- **DATA SECTION**
◆ ◆ ◆
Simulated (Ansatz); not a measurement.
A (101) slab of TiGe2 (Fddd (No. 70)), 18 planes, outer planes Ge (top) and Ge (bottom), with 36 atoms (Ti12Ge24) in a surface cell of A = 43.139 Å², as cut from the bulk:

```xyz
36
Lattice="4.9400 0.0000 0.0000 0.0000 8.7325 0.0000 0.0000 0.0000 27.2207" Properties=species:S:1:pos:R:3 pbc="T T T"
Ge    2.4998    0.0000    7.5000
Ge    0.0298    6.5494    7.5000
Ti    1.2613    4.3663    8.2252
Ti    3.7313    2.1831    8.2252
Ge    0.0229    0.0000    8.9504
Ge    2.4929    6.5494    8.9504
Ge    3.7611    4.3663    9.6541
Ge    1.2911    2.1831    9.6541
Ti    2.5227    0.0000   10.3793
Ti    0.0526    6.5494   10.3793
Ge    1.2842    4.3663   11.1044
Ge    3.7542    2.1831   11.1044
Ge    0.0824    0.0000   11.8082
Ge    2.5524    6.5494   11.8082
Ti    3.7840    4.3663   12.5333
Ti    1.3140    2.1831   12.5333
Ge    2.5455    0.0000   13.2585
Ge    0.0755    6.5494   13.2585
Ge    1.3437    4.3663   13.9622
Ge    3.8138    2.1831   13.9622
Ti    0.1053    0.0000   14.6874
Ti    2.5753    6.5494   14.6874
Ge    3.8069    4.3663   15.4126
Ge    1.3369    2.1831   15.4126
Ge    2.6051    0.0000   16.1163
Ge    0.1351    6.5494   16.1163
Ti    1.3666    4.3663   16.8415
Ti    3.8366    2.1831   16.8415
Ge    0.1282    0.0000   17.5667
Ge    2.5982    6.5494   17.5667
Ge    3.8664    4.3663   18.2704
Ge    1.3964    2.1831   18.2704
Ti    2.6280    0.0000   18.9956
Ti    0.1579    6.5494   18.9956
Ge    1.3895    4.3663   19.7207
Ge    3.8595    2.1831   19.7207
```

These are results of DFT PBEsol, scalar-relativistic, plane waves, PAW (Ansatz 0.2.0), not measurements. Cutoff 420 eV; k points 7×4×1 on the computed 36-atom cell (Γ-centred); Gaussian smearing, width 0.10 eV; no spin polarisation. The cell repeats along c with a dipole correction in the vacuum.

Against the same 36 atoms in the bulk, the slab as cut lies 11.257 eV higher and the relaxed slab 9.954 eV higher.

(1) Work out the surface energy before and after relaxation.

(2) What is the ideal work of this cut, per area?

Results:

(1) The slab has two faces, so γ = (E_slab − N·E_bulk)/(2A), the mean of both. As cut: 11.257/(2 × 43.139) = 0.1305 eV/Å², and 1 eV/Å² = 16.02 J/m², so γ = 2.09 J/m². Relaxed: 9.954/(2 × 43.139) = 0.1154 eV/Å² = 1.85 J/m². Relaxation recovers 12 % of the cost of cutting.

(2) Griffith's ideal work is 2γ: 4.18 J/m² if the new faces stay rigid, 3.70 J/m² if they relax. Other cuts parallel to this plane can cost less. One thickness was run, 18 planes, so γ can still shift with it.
◆ ◆ ◆

- **WORK REQUEST**
Needed here are the exact lines from the start of the material through the line that contains "These are results", and no others.

- **ANSWER SPACE**
Simulated (Ansatz); not a measurement.
A (101) slab of TiGe2 (Fddd (No. 70)), 18 planes, outer planes Ge (top) and Ge (bottom), with 36 atoms (Ti12Ge24) in a surface cell of A = 43.139 Å², as cut from the bulk:

```xyz
36
Lattice="4.9400 0.0000 0.0000 0.0000 8.7325 0.0000 0.0000 0.0000 27.2207" Properties=species:S:1:pos:R:3 pbc="T T T"
Ge    2.4998    0.0000    7.5000
Ge    0.0298    6.5494    7.5000
Ti    1.2613    4.3663    8.2252
Ti    3.7313    2.1831    8.2252
Ge    0.0229    0.0000    8.9504
Ge    2.4929    6.5494    8.9504
Ge    3.7611    4.3663    9.6541
Ge    1.2911    2.1831    9.6541
Ti    2.5227    0.0000   10.3793
Ti    0.0526    6.5494   10.3793
Ge    1.2842    4.3663   11.1044
Ge    3.7542    2.1831   11.1044
Ge    0.0824    0.0000   11.8082
Ge    2.5524    6.5494   11.8082
Ti    3.7840    4.3663   12.5333
Ti    1.3140    2.1831   12.5333
Ge    2.5455    0.0000   13.2585
Ge    0.0755    6.5494   13.2585
Ge    1.3437    4.3663   13.9622
Ge    3.8138    2.1831   13.9622
Ti    0.1053    0.0000   14.6874
Ti    2.5753    6.5494   14.6874
Ge    3.8069    4.3663   15.4126
Ge    1.3369    2.1831   15.4126
Ge    2.6051    0.0000   16.1163
Ge    0.1351    6.5494   16.1163
Ti    1.3666    4.3663   16.8415
Ti    3.8366    2.1831   16.8415
Ge    0.1282    0.0000   17.5667
Ge    2.5982    6.5494   17.5667
Ge    3.8664    4.3663   18.2704
Ge    1.3964    2.1831   18.2704
Ti    2.6280    0.0000   18.9956
Ti    0.1579    6.5494   18.9956
Ge    1.3895    4.3663   19.7207
Ge    3.8595    2.1831   19.7207
```

These are results of DFT PBEsol, scalar-relativistic, plane waves, PAW (Ansatz 0.2.0), not measurements. Cutoff 420 eV; k points 7×4×1 on the computed 36-atom cell (Γ-centred); Gaussian smearing, width 0.10 eV; no spin polarisation. The cell repeats along c with a dipole correction in the vacuum.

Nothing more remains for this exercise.